▶ **SUPPLIED RECORDS**
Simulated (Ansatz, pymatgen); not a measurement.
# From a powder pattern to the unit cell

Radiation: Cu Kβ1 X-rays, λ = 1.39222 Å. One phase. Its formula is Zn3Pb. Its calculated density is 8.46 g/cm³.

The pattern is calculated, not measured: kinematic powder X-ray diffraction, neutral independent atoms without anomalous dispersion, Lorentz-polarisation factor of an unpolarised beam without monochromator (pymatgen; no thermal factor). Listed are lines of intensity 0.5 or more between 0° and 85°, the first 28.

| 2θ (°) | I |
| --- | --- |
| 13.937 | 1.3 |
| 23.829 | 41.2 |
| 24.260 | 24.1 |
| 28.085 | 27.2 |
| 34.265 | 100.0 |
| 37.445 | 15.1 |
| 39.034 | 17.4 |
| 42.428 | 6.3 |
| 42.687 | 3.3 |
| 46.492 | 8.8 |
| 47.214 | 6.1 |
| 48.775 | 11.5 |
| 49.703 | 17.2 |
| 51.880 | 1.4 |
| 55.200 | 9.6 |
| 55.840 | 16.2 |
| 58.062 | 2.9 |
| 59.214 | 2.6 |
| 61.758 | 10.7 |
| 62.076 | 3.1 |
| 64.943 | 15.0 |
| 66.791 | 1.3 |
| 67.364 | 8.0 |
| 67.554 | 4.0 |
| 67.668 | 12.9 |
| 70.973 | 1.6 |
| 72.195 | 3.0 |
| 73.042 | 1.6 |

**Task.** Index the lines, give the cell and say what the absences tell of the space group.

▶ **WORK REQUEST**
Copy out all the entries exactly once more.

▶ **TASK SOLUTION**
Simulated (Ansatz, pymatgen); not a measurement.
# From a powder pattern to the unit cell

Radiation: Cu Kβ1 X-rays, λ = 1.39222 Å. One phase. Its formula is Zn3Pb. Its calculated density is 8.46 g/cm³.

The pattern is calculated, not measured: kinematic powder X-ray diffraction, neutral independent atoms without anomalous dispersion, Lorentz-polarisation factor of an unpolarised beam without monochromator (pymatgen; no thermal factor). Listed are lines of intensity 0.5 or more between 0° and 85°, the first 28.

| 2θ (°) | I |
| --- | --- |
| 13.937 | 1.3 |
| 23.829 | 41.2 |
| 24.260 | 24.1 |
| 28.085 | 27.2 |
| 34.265 | 100.0 |
| 37.445 | 15.1 |
| 39.034 | 17.4 |
| 42.428 | 6.3 |
| 42.687 | 3.3 |
| 46.492 | 8.8 |
| 47.214 | 6.1 |
| 48.775 | 11.5 |
| 49.703 | 17.2 |
| 51.880 | 1.4 |
| 55.200 | 9.6 |
| 55.840 | 16.2 |
| 58.062 | 2.9 |
| 59.214 | 2.6 |
| 61.758 | 10.7 |
| 62.076 | 3.1 |
| 64.943 | 15.0 |
| 66.791 | 1.3 |
| 67.364 | 8.0 |
| 67.554 | 4.0 |
| 67.668 | 12.9 |
| 70.973 | 1.6 |
| 72.195 | 3.0 |
| 73.042 | 1.6 |

**Task.** Index the lines, give the cell and say what the absences tell of the space group.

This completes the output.